BRIEF:
Your job is to copy every record exactly.

EXTRACTED MATERIAL:
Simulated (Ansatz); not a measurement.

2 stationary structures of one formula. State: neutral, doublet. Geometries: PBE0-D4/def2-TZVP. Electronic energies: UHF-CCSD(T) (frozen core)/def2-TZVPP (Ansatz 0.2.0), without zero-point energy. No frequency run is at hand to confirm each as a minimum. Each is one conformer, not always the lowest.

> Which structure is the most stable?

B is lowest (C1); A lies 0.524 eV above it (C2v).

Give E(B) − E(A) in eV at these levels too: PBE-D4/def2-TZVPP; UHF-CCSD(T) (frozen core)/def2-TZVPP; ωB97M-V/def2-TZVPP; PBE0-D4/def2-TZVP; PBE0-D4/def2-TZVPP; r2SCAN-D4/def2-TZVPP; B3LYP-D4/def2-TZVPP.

RESPONSE BOX:
Simulated (Ansatz); not a measurement.

2 stationary structures of one formula. State: neutral, doublet. Geometries: PBE0-D4/def2-TZVP. Electronic energies: UHF-CCSD(T) (frozen core)/def2-TZVPP (Ansatz 0.2.0), without zero-point energy. No frequency run is at hand to confirm each as a minimum. Each is one conformer, not always the lowest.

> Which structure is the most stable?

B is lowest (C1); A lies 0.524 eV above it (C2v).

Give E(B) − E(A) in eV at these levels too: PBE-D4/def2-TZVPP; UHF-CCSD(T) (frozen core)/def2-TZVPP; ωB97M-V/def2-TZVPP; PBE0-D4/def2-TZVP; PBE0-D4/def2-TZVPP; r2SCAN-D4/def2-TZVPP; B3LYP-D4/def2-TZVPP.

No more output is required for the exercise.